Recorded data:
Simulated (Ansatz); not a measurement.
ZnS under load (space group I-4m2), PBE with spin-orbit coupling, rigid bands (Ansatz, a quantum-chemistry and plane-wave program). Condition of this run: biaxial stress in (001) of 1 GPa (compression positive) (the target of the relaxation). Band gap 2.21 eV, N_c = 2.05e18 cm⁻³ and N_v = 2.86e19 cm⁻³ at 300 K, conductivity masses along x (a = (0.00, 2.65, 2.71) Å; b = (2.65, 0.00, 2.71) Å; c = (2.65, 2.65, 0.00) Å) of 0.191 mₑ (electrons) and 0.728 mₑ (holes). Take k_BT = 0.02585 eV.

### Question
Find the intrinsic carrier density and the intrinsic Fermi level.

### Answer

Brief: Return each entry from above without altering a single character.

Your solution:
Simulated (Ansatz); not a measurement.
ZnS under load (space group I-4m2), PBE with spin-orbit coupling, rigid bands (Ansatz, a quantum-chemistry and plane-wave program). Condition of this run: biaxial stress in (001) of 1 GPa (compression positive) (the target of the relaxation). Band gap 2.21 eV, N_c = 2.05e18 cm⁻³ and N_v = 2.86e19 cm⁻³ at 300 K, conductivity masses along x (a = (0.00, 2.65, 2.71) Å; b = (2.65, 0.00, 2.71) Å; c = (2.65, 2.65, 0.00) Å) of 0.191 mₑ (electrons) and 0.728 mₑ (holes). Take k_BT = 0.02585 eV.

### Question
Find the intrinsic carrier density and the intrinsic Fermi level.

### Answer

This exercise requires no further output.